▸ ASSIGNED TASK: Instruction for the data below: set down exactly the lines from the line with "Strains are applied" to the line with "The values are", inclusive, and no others.

▸ DATA FOR REVIEW:
+--

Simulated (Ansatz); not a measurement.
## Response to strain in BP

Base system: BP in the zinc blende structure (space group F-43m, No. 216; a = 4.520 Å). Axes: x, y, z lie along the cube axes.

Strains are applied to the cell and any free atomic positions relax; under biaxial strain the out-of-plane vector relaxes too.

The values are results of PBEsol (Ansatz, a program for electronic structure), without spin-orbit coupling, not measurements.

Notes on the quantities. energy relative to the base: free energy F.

+--

▸ RESPONSE AREA:
Strains are applied to the cell and any free atomic positions relax; under biaxial strain the out-of-plane vector relaxes too.

The values are results of PBEsol (Ansatz, a program for electronic structure), without spin-orbit coupling, not measurements.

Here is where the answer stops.